Work item :: Quote only the lines from the top of the listing below down to and including the line with "Program: Ansatz.".

Supplied material ::
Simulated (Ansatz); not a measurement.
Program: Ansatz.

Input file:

Response box ::
Simulated (Ansatz); not a measurement.
Program: Ansatz.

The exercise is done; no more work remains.